*** EXCERPTED RECORDS ***

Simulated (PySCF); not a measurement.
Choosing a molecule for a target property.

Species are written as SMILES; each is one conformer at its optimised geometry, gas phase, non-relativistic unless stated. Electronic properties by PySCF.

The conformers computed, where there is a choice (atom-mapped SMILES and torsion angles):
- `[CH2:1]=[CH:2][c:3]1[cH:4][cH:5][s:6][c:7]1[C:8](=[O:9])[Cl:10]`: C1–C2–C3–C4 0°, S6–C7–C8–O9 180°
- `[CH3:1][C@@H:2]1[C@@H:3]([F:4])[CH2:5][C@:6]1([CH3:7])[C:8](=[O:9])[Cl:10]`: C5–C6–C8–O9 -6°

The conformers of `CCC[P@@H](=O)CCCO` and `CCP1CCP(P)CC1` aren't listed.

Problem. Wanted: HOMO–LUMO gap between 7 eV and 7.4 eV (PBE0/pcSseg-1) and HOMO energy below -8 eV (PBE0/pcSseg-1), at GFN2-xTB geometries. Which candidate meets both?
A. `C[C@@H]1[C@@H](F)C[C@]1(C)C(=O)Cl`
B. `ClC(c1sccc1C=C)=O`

*** End of EXCERPTED RECORDS ***

_BRIEF_. Set down the material above again, word for word.

_ANSWER SECTION_.
Simulated (PySCF); not a measurement.
Choosing a molecule for a target property.

Species are written as SMILES; each is one conformer at its optimised geometry, gas phase, non-relativistic unless stated. Electronic properties by PySCF.

The conformers computed, where there is a choice (atom-mapped SMILES and torsion angles):
- `[CH2:1]=[CH:2][c:3]1[cH:4][cH:5][s:6][c:7]1[C:8](=[O:9])[Cl:10]`: C1–C2–C3–C4 0°, S6–C7–C8–O9 180°
- `[CH3:1][C@@H:2]1[C@@H:3]([F:4])[CH2:5][C@:6]1([CH3:7])[C:8](=[O:9])[Cl:10]`: C5–C6–C8–O9 -6°

The conformers of `CCC[P@@H](=O)CCCO` and `CCP1CCP(P)CC1` aren't listed.

Problem. Wanted: HOMO–LUMO gap between 7 eV and 7.4 eV (PBE0/pcSseg-1) and HOMO energy below -8 eV (PBE0/pcSseg-1), at GFN2-xTB geometries. Which candidate meets both?
A. `C[C@@H]1[C@@H](F)C[C@]1(C)C(=O)Cl`
B. `ClC(c1sccc1C=C)=O`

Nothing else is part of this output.